* [Work instruction]: Please repeat the records exactly from their first line, finishing at the line containing "One charge state" and including it.

* [Records shown]:
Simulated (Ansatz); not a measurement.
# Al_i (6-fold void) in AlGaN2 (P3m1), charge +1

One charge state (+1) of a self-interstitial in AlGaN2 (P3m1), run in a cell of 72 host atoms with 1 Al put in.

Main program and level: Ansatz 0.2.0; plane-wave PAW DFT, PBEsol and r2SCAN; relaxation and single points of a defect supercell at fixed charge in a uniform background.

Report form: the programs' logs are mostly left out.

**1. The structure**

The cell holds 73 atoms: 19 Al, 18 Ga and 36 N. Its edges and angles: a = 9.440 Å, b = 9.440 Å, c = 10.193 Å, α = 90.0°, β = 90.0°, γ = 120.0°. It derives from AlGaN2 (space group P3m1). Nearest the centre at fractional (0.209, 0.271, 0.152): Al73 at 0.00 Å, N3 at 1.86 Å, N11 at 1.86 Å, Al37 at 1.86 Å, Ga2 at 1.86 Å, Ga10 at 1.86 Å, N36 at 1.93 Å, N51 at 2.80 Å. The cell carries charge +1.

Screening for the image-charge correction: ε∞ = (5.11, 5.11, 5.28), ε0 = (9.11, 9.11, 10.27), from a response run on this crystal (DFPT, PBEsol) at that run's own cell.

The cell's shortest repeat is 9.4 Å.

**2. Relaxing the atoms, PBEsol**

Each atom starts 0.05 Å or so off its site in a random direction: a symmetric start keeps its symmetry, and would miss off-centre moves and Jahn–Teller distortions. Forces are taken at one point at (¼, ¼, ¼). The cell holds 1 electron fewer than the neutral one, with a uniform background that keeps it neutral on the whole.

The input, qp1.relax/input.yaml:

* [Expected answer]:
Simulated (Ansatz); not a measurement.
# Al_i (6-fold void) in AlGaN2 (P3m1), charge +1

One charge state (+1) of a self-interstitial in AlGaN2 (P3m1), run in a cell of 72 host atoms with 1 Al put in.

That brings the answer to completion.